* **Supplied information**
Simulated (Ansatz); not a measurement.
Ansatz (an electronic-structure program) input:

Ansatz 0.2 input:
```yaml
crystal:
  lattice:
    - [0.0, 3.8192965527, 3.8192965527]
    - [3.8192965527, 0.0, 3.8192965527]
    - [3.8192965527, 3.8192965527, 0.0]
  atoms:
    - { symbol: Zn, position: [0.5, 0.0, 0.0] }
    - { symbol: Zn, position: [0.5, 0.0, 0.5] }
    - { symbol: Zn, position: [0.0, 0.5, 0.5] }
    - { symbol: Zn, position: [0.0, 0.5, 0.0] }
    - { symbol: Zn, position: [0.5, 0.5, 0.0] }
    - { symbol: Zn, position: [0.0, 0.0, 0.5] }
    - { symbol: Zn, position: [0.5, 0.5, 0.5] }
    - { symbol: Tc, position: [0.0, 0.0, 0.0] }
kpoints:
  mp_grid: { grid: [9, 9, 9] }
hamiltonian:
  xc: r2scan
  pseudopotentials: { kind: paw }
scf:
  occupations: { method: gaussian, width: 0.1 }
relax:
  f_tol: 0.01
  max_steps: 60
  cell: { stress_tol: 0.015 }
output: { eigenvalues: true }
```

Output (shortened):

* **Action item**
Copy the records above exactly as they appear.

* **Worked solution**
Simulated (Ansatz); not a measurement.
Ansatz (an electronic-structure program) input:

Ansatz 0.2 input:
```yaml
crystal:
  lattice:
    - [0.0, 3.8192965527, 3.8192965527]
    - [3.8192965527, 0.0, 3.8192965527]
    - [3.8192965527, 3.8192965527, 0.0]
  atoms:
    - { symbol: Zn, position: [0.5, 0.0, 0.0] }
    - { symbol: Zn, position: [0.5, 0.0, 0.5] }
    - { symbol: Zn, position: [0.0, 0.5, 0.5] }
    - { symbol: Zn, position: [0.0, 0.5, 0.0] }
    - { symbol: Zn, position: [0.5, 0.5, 0.0] }
    - { symbol: Zn, position: [0.0, 0.0, 0.5] }
    - { symbol: Zn, position: [0.5, 0.5, 0.5] }
    - { symbol: Tc, position: [0.0, 0.0, 0.0] }
kpoints:
  mp_grid: { grid: [9, 9, 9] }
hamiltonian:
  xc: r2scan
  pseudopotentials: { kind: paw }
scf:
  occupations: { method: gaussian, width: 0.1 }
relax:
  f_tol: 0.01
  max_steps: 60
  cell: { stress_tol: 0.015 }
output: { eigenvalues: true }
```

Output (shortened):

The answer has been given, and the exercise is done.